─── DATASET ENTRIES ───
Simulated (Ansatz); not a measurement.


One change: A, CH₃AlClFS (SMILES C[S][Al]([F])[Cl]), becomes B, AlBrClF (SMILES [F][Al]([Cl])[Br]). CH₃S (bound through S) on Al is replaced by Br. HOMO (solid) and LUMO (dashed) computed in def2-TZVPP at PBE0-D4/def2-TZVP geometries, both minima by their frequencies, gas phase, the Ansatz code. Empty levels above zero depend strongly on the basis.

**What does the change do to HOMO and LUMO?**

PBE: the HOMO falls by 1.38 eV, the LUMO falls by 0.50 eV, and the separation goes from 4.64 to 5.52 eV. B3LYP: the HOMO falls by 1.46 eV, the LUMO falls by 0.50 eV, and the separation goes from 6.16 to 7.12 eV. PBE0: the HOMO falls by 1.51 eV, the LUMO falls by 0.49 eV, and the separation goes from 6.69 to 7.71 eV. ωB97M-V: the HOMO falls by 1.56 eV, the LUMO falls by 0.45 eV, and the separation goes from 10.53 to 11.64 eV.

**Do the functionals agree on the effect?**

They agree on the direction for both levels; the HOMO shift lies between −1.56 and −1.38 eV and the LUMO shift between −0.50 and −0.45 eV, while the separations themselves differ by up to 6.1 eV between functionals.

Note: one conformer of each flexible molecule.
───

The response must consist of the lines above, from the first one through the line containing "HOMO and LUMO?**", reproduced exactly.

WRITTEN REPLY:
Simulated (Ansatz); not a measurement.


One change: A, CH₃AlClFS (SMILES C[S][Al]([F])[Cl]), becomes B, AlBrClF (SMILES [F][Al]([Cl])[Br]). CH₃S (bound through S) on Al is replaced by Br. HOMO (solid) and LUMO (dashed) computed in def2-TZVPP at PBE0-D4/def2-TZVP geometries, both minima by their frequencies, gas phase, the Ansatz code. Empty levels above zero depend strongly on the basis.

**What does the change do to HOMO and LUMO?**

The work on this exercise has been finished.